## Assignment
Give back the lines of the records exactly, starting at the first and ending at the one with "width 0.02 eV |".

%%
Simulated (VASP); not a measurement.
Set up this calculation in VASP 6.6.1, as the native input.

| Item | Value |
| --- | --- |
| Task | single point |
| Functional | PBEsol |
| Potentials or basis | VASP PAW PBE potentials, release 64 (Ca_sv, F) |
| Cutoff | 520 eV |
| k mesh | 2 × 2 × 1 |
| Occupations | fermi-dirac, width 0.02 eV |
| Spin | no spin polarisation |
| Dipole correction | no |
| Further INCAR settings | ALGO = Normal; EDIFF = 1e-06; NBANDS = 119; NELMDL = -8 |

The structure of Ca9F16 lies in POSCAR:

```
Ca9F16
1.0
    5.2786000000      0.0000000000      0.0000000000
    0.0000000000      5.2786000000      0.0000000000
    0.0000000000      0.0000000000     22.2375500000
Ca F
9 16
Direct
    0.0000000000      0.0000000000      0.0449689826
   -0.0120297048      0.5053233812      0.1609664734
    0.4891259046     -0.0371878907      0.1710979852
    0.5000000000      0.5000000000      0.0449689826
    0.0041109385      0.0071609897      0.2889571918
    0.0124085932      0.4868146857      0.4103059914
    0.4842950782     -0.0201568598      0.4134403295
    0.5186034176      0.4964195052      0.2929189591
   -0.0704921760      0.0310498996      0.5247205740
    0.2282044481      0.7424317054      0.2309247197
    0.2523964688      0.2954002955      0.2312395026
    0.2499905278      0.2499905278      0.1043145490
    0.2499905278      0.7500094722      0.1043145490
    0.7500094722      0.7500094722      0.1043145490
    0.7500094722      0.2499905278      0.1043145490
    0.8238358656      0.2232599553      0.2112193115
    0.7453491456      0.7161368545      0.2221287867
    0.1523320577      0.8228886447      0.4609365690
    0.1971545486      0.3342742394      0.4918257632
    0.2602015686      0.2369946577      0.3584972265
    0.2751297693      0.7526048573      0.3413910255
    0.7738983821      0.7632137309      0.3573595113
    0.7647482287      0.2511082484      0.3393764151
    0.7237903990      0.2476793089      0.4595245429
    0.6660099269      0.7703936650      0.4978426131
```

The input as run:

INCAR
%%

## Written response
Simulated (VASP); not a measurement.
Set up this calculation in VASP 6.6.1, as the native input.

| Item | Value |
| --- | --- |
| Task | single point |
| Functional | PBEsol |
| Potentials or basis | VASP PAW PBE potentials, release 64 (Ca_sv, F) |
| Cutoff | 520 eV |
| k mesh | 2 × 2 × 1 |
| Occupations | fermi-dirac, width 0.02 eV |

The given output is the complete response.